= WORK REQUEST =
Return the opening lines of the material, word for word. End with the line that contains "### Question".

☆ ☆ ☆ ☆

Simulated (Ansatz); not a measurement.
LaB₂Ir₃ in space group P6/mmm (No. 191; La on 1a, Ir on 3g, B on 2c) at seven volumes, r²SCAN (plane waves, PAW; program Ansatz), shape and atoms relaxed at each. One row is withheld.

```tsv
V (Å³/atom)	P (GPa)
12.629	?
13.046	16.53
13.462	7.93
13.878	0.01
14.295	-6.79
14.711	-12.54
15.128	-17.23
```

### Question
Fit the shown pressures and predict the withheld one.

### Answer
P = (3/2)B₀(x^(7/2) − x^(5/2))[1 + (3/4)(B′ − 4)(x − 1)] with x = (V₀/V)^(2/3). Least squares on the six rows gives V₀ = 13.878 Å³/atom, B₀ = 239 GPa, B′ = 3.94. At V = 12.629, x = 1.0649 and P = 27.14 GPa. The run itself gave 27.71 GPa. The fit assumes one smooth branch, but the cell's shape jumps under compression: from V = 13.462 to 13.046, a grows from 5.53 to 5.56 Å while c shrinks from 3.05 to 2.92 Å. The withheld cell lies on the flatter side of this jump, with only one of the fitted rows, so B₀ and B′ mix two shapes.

☆ ☆ ☆ ☆

= REPLY =
Simulated (Ansatz); not a measurement.
LaB₂Ir₃ in space group P6/mmm (No. 191; La on 1a, Ir on 3g, B on 2c) at seven volumes, r²SCAN (plane waves, PAW; program Ansatz), shape and atoms relaxed at each. One row is withheld.

```tsv
V (Å³/atom)	P (GPa)
12.629	?
13.046	16.53
13.462	7.93
13.878	0.01
14.295	-6.79
14.711	-12.54
15.128	-17.23
```

### Question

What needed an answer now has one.